─── Extracted information

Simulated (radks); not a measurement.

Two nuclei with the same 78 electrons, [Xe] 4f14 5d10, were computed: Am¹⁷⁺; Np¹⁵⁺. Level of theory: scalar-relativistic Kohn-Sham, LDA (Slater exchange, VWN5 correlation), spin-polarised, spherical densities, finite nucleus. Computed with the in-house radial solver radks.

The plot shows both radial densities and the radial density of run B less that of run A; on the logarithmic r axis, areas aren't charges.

──────

(Required action):
Please repeat each entry. Keep every word the same.

(Task solution):
Simulated (radks); not a measurement.

Two nuclei with the same 78 electrons, [Xe] 4f14 5d10, were computed: Am¹⁷⁺; Np¹⁵⁺. Level of theory: scalar-relativistic Kohn-Sham, LDA (Slater exchange, VWN5 correlation), spin-polarised, spherical densities, finite nucleus. Computed with the in-house radial solver radks.

The plot shows both radial densities and the radial density of run B less that of run A; on the logarithmic r axis, areas aren't charges.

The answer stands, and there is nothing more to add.